▸ Work order: Your answer should be the records below, repeated exactly as they stand.

--------------------------------

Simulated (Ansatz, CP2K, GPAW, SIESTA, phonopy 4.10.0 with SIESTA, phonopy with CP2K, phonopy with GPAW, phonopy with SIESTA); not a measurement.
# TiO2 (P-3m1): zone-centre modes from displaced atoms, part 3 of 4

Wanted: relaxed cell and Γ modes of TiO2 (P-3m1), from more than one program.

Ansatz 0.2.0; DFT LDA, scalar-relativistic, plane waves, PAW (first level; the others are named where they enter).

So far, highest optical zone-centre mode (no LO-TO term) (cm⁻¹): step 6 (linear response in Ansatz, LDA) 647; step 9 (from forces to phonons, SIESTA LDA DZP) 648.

--------------------------------

▸ Solution:
Simulated (Ansatz, CP2K, GPAW, SIESTA, phonopy 4.10.0 with SIESTA, phonopy with CP2K, phonopy with GPAW, phonopy with SIESTA); not a measurement.
# TiO2 (P-3m1): zone-centre modes from displaced atoms, part 3 of 4

Wanted: relaxed cell and Γ modes of TiO2 (P-3m1), from more than one program.

Ansatz 0.2.0; DFT LDA, scalar-relativistic, plane waves, PAW (first level; the others are named where they enter).

So far, highest optical zone-centre mode (no LO-TO term) (cm⁻¹): step 6 (linear response in Ansatz, LDA) 647; step 9 (from forces to phonons, SIESTA LDA DZP) 648.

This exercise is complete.